> _Activity_: Copy out the data so that nothing differs from the original.

> _Material shown_:
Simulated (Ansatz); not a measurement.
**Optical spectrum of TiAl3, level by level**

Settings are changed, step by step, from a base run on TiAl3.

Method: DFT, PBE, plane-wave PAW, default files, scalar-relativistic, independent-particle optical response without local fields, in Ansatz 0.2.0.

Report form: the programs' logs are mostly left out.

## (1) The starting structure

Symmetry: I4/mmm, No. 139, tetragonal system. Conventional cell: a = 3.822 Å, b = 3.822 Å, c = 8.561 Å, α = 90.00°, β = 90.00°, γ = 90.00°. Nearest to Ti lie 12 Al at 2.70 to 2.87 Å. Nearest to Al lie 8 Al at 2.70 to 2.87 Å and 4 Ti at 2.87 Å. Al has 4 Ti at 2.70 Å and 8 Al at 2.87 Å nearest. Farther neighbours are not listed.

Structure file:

> _Problem solution_:
Simulated (Ansatz); not a measurement.
**Optical spectrum of TiAl3, level by level**

Settings are changed, step by step, from a base run on TiAl3.

Method: DFT, PBE, plane-wave PAW, default files, scalar-relativistic, independent-particle optical response without local fields, in Ansatz 0.2.0.

Report form: the programs' logs are mostly left out.

## (1) The starting structure

Symmetry: I4/mmm, No. 139, tetragonal system. Conventional cell: a = 3.822 Å, b = 3.822 Å, c = 8.561 Å, α = 90.00°, β = 90.00°, γ = 90.00°. Nearest to Ti lie 12 Al at 2.70 to 2.87 Å. Nearest to Al lie 8 Al at 2.70 to 2.87 Å and 4 Ti at 2.87 Å. Al has 4 Ti at 2.70 Å and 8 Al at 2.87 Å nearest. Farther neighbours are not listed.

Structure file:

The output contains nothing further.